Top of Data shown
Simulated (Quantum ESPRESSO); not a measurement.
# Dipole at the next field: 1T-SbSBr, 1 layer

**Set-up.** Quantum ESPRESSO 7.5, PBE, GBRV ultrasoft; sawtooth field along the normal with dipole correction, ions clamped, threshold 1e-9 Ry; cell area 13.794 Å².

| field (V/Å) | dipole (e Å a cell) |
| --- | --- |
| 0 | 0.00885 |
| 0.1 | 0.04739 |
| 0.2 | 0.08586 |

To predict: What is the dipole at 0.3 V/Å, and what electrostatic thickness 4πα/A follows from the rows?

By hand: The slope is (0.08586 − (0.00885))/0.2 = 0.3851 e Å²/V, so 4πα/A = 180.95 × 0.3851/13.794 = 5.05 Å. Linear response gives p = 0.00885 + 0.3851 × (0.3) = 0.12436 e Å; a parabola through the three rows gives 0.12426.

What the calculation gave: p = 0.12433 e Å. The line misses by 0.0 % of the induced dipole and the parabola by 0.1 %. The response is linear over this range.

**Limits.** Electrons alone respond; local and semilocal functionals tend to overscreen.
Bottom of Data shown

• [Work order]: Repeat the data exactly. Omit nothing.

• [Task result]:
Simulated (Quantum ESPRESSO); not a measurement.
# Dipole at the next field: 1T-SbSBr, 1 layer

**Set-up.** Quantum ESPRESSO 7.5, PBE, GBRV ultrasoft; sawtooth field along the normal with dipole correction, ions clamped, threshold 1e-9 Ry; cell area 13.794 Å².

| field (V/Å) | dipole (e Å a cell) |
| --- | --- |
| 0 | 0.00885 |
| 0.1 | 0.04739 |
| 0.2 | 0.08586 |

To predict: What is the dipole at 0.3 V/Å, and what electrostatic thickness 4πα/A follows from the rows?

By hand: The slope is (0.08586 − (0.00885))/0.2 = 0.3851 e Å²/V, so 4πα/A = 180.95 × 0.3851/13.794 = 5.05 Å. Linear response gives p = 0.00885 + 0.3851 × (0.3) = 0.12436 e Å; a parabola through the three rows gives 0.12426.

What the calculation gave: p = 0.12433 e Å. The line misses by 0.0 % of the induced dipole and the parabola by 0.1 %. The response is linear over this range.

**Limits.** Electrons alone respond; local and semilocal functionals tend to overscreen.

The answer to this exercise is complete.